*** Block opens ***

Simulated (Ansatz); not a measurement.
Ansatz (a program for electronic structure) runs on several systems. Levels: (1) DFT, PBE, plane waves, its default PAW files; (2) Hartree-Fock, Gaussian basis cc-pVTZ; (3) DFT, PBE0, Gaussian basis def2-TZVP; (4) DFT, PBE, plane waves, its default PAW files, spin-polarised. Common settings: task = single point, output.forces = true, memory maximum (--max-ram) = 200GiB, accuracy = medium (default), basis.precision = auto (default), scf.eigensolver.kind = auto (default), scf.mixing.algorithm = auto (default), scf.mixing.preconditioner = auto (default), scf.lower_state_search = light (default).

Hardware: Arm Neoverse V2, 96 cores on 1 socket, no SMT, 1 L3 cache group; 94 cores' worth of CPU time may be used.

*** Block closes ***

▸ **Requirement**: Return the material exactly as it was provided.

▸ **Answer section**:
Simulated (Ansatz); not a measurement.
Ansatz (a program for electronic structure) runs on several systems. Levels: (1) DFT, PBE, plane waves, its default PAW files; (2) Hartree-Fock, Gaussian basis cc-pVTZ; (3) DFT, PBE0, Gaussian basis def2-TZVP; (4) DFT, PBE, plane waves, its default PAW files, spin-polarised. Common settings: task = single point, output.forces = true, memory maximum (--max-ram) = 200GiB, accuracy = medium (default), basis.precision = auto (default), scf.eigensolver.kind = auto (default), scf.mixing.algorithm = auto (default), scf.mixing.preconditioner = auto (default), scf.lower_state_search = light (default).

Hardware: Arm Neoverse V2, 96 cores on 1 socket, no SMT, 1 L3 cache group; 94 cores' worth of CPU time may be used.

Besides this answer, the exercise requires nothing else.